### Brief:
Please print the whole listing below exactly as it stands.

### Extracted data:
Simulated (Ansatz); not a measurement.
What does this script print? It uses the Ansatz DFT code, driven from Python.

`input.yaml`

### Response area:
Simulated (Ansatz); not a measurement.
What does this script print? It uses the Ansatz DFT code, driven from Python.

`input.yaml`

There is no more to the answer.